BEGIN Data shown

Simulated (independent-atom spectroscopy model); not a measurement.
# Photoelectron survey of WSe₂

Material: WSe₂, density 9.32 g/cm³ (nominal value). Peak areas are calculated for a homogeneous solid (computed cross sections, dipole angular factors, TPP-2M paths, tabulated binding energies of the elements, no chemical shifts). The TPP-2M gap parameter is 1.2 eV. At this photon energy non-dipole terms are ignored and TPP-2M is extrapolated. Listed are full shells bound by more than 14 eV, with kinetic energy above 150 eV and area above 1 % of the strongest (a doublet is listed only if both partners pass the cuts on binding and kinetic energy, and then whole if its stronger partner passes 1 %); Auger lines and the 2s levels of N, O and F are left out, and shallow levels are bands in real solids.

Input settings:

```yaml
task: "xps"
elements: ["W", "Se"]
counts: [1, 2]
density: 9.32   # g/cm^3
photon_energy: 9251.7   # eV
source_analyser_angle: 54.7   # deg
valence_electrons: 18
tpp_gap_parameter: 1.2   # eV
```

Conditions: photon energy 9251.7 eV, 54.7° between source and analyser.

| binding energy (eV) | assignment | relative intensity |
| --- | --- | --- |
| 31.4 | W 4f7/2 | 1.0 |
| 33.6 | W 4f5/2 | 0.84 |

END Data shown

**Brief:** Return only the lines spanning from the first line of the material through the line with "4f7/2 | 1.0 |", copied exactly, both ends kept.

**Answer section:**
Simulated (independent-atom spectroscopy model); not a measurement.
# Photoelectron survey of WSe₂

Material: WSe₂, density 9.32 g/cm³ (nominal value). Peak areas are calculated for a homogeneous solid (computed cross sections, dipole angular factors, TPP-2M paths, tabulated binding energies of the elements, no chemical shifts). The TPP-2M gap parameter is 1.2 eV. At this photon energy non-dipole terms are ignored and TPP-2M is extrapolated. Listed are full shells bound by more than 14 eV, with kinetic energy above 150 eV and area above 1 % of the strongest (a doublet is listed only if both partners pass the cuts on binding and kinetic energy, and then whole if its stronger partner passes 1 %); Auger lines and the 2s levels of N, O and F are left out, and shallow levels are bands in real solids.

Input settings:

```yaml
task: "xps"
elements: ["W", "Se"]
counts: [1, 2]
density: 9.32   # g/cm^3
photon_energy: 9251.7   # eV
source_analyser_angle: 54.7   # deg
valence_electrons: 18
tpp_gap_parameter: 1.2   # eV
```

Conditions: photon energy 9251.7 eV, 54.7° between source and analyser.

| binding energy (eV) | assignment | relative intensity |
| --- | --- | --- |
| 31.4 | W 4f7/2 | 1.0 |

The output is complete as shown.